* WORK TASK *
Set the data down once more, exactly as it is written.

** Opening EXTRACTED DATA block **
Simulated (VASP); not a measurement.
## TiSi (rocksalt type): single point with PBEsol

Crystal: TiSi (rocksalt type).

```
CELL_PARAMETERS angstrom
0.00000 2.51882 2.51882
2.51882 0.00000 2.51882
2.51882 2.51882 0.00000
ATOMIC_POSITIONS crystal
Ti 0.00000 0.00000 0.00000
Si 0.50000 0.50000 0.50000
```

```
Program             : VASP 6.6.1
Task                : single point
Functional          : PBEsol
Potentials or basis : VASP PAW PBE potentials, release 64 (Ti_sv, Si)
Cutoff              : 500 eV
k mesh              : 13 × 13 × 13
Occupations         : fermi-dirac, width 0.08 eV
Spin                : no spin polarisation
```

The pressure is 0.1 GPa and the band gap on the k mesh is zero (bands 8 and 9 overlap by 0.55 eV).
** Closing EXTRACTED DATA block **

* EXERCISE RESULT *
Simulated (VASP); not a measurement.
## TiSi (rocksalt type): single point with PBEsol

Crystal: TiSi (rocksalt type).

```
CELL_PARAMETERS angstrom
0.00000 2.51882 2.51882
2.51882 0.00000 2.51882
2.51882 2.51882 0.00000
ATOMIC_POSITIONS crystal
Ti 0.00000 0.00000 0.00000
Si 0.50000 0.50000 0.50000
```

```
Program             : VASP 6.6.1
Task                : single point
Functional          : PBEsol
Potentials or basis : VASP PAW PBE potentials, release 64 (Ti_sv, Si)
Cutoff              : 500 eV
k mesh              : 13 × 13 × 13
Occupations         : fermi-dirac, width 0.08 eV
Spin                : no spin polarisation
```

The pressure is 0.1 GPa and the band gap on the k mesh is zero (bands 8 and 9 overlap by 0.55 eV).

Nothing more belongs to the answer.